Data under study:
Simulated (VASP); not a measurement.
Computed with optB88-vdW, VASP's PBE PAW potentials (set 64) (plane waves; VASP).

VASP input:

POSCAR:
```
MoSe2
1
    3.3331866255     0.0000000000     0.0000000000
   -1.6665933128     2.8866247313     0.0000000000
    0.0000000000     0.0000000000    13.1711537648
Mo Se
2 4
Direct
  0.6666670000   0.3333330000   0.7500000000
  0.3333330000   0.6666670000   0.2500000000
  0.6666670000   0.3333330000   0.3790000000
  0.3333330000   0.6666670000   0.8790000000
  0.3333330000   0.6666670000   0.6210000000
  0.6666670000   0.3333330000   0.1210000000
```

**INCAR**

Brief: Reproduce each entry above exactly, keeping every character.

Answer area:
Simulated (VASP); not a measurement.
Computed with optB88-vdW, VASP's PBE PAW potentials (set 64) (plane waves; VASP).

VASP input:

POSCAR:
```
MoSe2
1
    3.3331866255     0.0000000000     0.0000000000
   -1.6665933128     2.8866247313     0.0000000000
    0.0000000000     0.0000000000    13.1711537648
Mo Se
2 4
Direct
  0.6666670000   0.3333330000   0.7500000000
  0.3333330000   0.6666670000   0.2500000000
  0.6666670000   0.3333330000   0.3790000000
  0.3333330000   0.6666670000   0.8790000000
  0.3333330000   0.6666670000   0.6210000000
  0.6666670000   0.3333330000   0.1210000000
```

**INCAR**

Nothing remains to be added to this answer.